Work task:
Your answer must be an exact copy of the records below.

Source material:
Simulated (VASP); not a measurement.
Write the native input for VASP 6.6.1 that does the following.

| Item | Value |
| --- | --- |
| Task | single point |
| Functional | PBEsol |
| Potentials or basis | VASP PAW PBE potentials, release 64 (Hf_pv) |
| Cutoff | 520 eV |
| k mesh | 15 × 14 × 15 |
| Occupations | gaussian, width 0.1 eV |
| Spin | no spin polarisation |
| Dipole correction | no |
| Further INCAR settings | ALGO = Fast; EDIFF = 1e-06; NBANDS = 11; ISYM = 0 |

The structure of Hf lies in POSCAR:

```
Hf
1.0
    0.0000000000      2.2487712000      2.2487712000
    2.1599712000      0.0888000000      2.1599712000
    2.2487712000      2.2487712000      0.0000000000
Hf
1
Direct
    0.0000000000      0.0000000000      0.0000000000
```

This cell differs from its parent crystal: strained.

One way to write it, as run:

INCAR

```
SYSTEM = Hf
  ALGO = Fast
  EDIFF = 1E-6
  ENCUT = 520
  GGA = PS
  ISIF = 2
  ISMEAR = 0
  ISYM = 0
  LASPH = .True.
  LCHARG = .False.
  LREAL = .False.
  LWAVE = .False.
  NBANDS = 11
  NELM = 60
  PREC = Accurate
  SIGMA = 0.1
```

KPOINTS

Answer box:
Simulated (VASP); not a measurement.
Write the native input for VASP 6.6.1 that does the following.

| Item | Value |
| --- | --- |
| Task | single point |
| Functional | PBEsol |
| Potentials or basis | VASP PAW PBE potentials, release 64 (Hf_pv) |
| Cutoff | 520 eV |
| k mesh | 15 × 14 × 15 |
| Occupations | gaussian, width 0.1 eV |
| Spin | no spin polarisation |
| Dipole correction | no |
| Further INCAR settings | ALGO = Fast; EDIFF = 1e-06; NBANDS = 11; ISYM = 0 |

The structure of Hf lies in POSCAR:

```
Hf
1.0
    0.0000000000      2.2487712000      2.2487712000
    2.1599712000      0.0888000000      2.1599712000
    2.2487712000      2.2487712000      0.0000000000
Hf
1
Direct
    0.0000000000      0.0000000000      0.0000000000
```

This cell differs from its parent crystal: strained.

One way to write it, as run:

INCAR

```
SYSTEM = Hf
  ALGO = Fast
  EDIFF = 1E-6
  ENCUT = 520
  GGA = PS
  ISIF = 2
  ISMEAR = 0
  ISYM = 0
  LASPH = .True.
  LCHARG = .False.
  LREAL = .False.
  LWAVE = .False.
  NBANDS = 11
  NELM = 60
  PREC = Accurate
  SIGMA = 0.1
```

KPOINTS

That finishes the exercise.